> Brief:
The expected output is exactly the lines below, starting at the line with "(2) 1.392 eV/Å." and ending at the line with "(3) 0.00 μB per cell.", both included; no other line belongs in it.

> Records shown:
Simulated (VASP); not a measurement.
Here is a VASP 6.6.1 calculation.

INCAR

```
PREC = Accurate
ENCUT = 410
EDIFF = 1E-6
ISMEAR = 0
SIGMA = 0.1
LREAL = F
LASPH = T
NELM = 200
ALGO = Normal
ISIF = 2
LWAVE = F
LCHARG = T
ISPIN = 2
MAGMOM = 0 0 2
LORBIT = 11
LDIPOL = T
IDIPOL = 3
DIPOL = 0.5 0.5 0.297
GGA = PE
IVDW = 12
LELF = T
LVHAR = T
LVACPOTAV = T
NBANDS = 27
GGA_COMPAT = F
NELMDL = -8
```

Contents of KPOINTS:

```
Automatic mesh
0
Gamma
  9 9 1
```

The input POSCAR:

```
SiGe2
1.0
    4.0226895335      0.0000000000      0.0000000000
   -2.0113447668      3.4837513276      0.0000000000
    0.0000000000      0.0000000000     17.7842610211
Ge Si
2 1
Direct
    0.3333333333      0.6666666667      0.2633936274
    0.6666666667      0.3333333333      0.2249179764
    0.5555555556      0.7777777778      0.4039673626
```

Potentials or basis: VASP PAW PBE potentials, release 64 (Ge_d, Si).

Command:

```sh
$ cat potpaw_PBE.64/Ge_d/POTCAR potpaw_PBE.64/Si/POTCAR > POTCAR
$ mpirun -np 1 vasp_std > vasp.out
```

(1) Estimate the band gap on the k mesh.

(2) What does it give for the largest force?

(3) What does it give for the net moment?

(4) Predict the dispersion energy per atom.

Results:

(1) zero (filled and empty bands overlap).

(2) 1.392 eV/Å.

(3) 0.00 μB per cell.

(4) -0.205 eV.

> Exercise solution:
(2) 1.392 eV/Å.

(3) 0.00 μB per cell.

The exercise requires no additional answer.